> **ACTION ITEM**
In the records below, find the line that contains "Computed, not measured: TDDFT" and the line that contains "Q: What does". Set down exactly those lines and every line between them, and nothing more.

============================================================

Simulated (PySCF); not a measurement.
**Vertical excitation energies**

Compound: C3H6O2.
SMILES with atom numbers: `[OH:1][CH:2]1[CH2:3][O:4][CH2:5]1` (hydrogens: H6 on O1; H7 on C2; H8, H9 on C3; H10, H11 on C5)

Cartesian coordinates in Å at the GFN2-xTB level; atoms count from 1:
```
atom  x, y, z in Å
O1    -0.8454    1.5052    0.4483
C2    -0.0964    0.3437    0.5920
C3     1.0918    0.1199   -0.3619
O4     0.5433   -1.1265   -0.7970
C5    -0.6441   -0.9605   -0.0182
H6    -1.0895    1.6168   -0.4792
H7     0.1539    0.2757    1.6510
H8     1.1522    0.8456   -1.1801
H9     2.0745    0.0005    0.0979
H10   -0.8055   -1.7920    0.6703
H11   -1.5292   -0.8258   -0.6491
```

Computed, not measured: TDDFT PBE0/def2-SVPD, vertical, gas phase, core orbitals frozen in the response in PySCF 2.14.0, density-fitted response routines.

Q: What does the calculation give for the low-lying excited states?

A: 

============================================================

> **EXERCISE OUTPUT**
Computed, not measured: TDDFT PBE0/def2-SVPD, vertical, gas phase, core orbitals frozen in the response in PySCF 2.14.0, density-fitted response routines.

Q: What does the calculation give for the low-lying excited states?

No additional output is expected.